Every single entry that follows is to be retyped exactly.

## RAW DATA
=====

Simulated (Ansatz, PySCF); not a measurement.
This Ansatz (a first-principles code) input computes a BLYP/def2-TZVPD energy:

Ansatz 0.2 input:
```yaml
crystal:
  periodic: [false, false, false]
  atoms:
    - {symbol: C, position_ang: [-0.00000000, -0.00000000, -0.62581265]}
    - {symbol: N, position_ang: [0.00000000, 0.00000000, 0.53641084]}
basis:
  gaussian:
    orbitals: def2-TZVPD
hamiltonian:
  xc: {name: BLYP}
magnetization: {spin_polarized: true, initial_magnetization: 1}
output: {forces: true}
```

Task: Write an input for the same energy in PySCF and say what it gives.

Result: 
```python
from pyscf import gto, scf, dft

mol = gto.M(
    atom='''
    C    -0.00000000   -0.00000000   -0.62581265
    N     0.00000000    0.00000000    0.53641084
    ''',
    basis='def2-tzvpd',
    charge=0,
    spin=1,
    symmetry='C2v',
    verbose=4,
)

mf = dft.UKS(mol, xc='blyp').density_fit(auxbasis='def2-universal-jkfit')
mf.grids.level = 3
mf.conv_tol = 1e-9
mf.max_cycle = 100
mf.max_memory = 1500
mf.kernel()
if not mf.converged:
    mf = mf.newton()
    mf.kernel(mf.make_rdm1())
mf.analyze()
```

=====

## EXERCISE RESPONSE
Simulated (Ansatz, PySCF); not a measurement.
This Ansatz (a first-principles code) input computes a BLYP/def2-TZVPD energy:

Ansatz 0.2 input:
```yaml
crystal:
  periodic: [false, false, false]
  atoms:
    - {symbol: C, position_ang: [-0.00000000, -0.00000000, -0.62581265]}
    - {symbol: N, position_ang: [0.00000000, 0.00000000, 0.53641084]}
basis:
  gaussian:
    orbitals: def2-TZVPD
hamiltonian:
  xc: {name: BLYP}
magnetization: {spin_polarized: true, initial_magnetization: 1}
output: {forces: true}
```

Task: Write an input for the same energy in PySCF and say what it gives.

Result: 
```python
from pyscf import gto, scf, dft

mol = gto.M(
    atom='''
    C    -0.00000000   -0.00000000   -0.62581265
    N     0.00000000    0.00000000    0.53641084
    ''',
    basis='def2-tzvpd',
    charge=0,
    spin=1,
    symmetry='C2v',
    verbose=4,
)

mf = dft.UKS(mol, xc='blyp').density_fit(auxbasis='def2-universal-jkfit')
mf.grids.level = 3
mf.conv_tol = 1e-9
mf.max_cycle = 100
mf.max_memory = 1500
mf.kernel()
if not mf.converged:
    mf = mf.newton()
    mf.kernel(mf.make_rdm1())
mf.analyze()
```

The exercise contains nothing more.